Assigned task:
From the entries below, reproduce exactly the line containing "Optimised with ωB97X-D3(BJ)/def2-SVP", the line containing "lowest minimum found?", and every line in between, with nothing added.

Material provided:
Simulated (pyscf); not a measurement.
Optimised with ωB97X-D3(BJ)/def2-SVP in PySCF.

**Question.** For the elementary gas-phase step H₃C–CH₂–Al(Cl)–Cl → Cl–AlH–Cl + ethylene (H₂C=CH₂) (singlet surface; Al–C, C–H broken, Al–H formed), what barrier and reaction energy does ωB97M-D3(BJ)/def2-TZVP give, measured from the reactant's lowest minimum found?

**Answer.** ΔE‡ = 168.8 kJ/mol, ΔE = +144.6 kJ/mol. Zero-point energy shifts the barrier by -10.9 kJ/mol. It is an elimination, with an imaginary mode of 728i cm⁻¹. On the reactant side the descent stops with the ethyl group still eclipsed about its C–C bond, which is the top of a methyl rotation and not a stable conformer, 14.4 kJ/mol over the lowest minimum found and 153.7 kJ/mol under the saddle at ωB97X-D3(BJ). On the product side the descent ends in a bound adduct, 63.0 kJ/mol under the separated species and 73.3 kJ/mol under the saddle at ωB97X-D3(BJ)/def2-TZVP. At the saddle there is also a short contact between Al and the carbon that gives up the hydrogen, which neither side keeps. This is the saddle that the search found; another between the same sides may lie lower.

Answer space:
Optimised with ωB97X-D3(BJ)/def2-SVP in PySCF.

**Question.** For the elementary gas-phase step H₃C–CH₂–Al(Cl)–Cl → Cl–AlH–Cl + ethylene (H₂C=CH₂) (singlet surface; Al–C, C–H broken, Al–H formed), what barrier and reaction energy does ωB97M-D3(BJ)/def2-TZVP give, measured from the reactant's lowest minimum found?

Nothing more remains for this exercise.